[Task item] Give the records back in full, exactly as they read.

[Information shown]
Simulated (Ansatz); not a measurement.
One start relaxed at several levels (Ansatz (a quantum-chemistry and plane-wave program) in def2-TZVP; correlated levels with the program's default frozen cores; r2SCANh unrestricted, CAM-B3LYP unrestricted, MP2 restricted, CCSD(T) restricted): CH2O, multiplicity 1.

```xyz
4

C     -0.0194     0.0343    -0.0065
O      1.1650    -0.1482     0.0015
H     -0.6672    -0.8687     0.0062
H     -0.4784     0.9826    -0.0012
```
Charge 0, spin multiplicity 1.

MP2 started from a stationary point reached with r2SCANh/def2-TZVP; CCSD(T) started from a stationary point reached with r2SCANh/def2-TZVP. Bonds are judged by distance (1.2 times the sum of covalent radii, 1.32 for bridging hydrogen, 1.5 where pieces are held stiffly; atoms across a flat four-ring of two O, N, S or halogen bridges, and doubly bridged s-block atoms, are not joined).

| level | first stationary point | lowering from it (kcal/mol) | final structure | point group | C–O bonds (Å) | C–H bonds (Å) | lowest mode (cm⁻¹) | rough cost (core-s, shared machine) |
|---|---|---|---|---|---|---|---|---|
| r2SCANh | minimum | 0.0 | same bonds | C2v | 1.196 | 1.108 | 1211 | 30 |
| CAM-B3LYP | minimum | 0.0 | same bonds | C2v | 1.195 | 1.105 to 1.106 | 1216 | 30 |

[Response box]
Simulated (Ansatz); not a measurement.
One start relaxed at several levels (Ansatz (a quantum-chemistry and plane-wave program) in def2-TZVP; correlated levels with the program's default frozen cores; r2SCANh unrestricted, CAM-B3LYP unrestricted, MP2 restricted, CCSD(T) restricted): CH2O, multiplicity 1.

```xyz
4

C     -0.0194     0.0343    -0.0065
O      1.1650    -0.1482     0.0015
H     -0.6672    -0.8687     0.0062
H     -0.4784     0.9826    -0.0012
```
Charge 0, spin multiplicity 1.

MP2 started from a stationary point reached with r2SCANh/def2-TZVP; CCSD(T) started from a stationary point reached with r2SCANh/def2-TZVP. Bonds are judged by distance (1.2 times the sum of covalent radii, 1.32 for bridging hydrogen, 1.5 where pieces are held stiffly; atoms across a flat four-ring of two O, N, S or halogen bridges, and doubly bridged s-block atoms, are not joined).

| level | first stationary point | lowering from it (kcal/mol) | final structure | point group | C–O bonds (Å) | C–H bonds (Å) | lowest mode (cm⁻¹) | rough cost (core-s, shared machine) |
|---|---|---|---|---|---|---|---|---|
| r2SCANh | minimum | 0.0 | same bonds | C2v | 1.196 | 1.108 | 1211 | 30 |
| CAM-B3LYP | minimum | 0.0 | same bonds | C2v | 1.195 | 1.105 to 1.106 | 1216 | 30 |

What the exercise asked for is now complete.